• ASSIGNMENT: Print out the whole listing below exactly as it is written.

····················

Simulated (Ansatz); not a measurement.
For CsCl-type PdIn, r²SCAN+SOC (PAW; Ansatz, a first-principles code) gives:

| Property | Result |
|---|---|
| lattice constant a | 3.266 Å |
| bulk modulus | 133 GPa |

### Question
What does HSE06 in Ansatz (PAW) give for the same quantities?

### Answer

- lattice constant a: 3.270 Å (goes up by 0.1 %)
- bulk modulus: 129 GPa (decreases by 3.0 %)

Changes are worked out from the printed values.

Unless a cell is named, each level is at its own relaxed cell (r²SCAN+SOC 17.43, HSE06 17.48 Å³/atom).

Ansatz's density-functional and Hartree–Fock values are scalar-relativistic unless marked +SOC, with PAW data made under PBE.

····················

• WRITTEN ANSWER:
Simulated (Ansatz); not a measurement.
For CsCl-type PdIn, r²SCAN+SOC (PAW; Ansatz, a first-principles code) gives:

| Property | Result |
|---|---|
| lattice constant a | 3.266 Å |
| bulk modulus | 133 GPa |

### Question
What does HSE06 in Ansatz (PAW) give for the same quantities?

### Answer

- lattice constant a: 3.270 Å (goes up by 0.1 %)
- bulk modulus: 129 GPa (decreases by 3.0 %)

Changes are worked out from the printed values.

Unless a cell is named, each level is at its own relaxed cell (r²SCAN+SOC 17.43, HSE06 17.48 Å³/atom).

Ansatz's density-functional and Hartree–Fock values are scalar-relativistic unless marked +SOC, with PAW data made under PBE.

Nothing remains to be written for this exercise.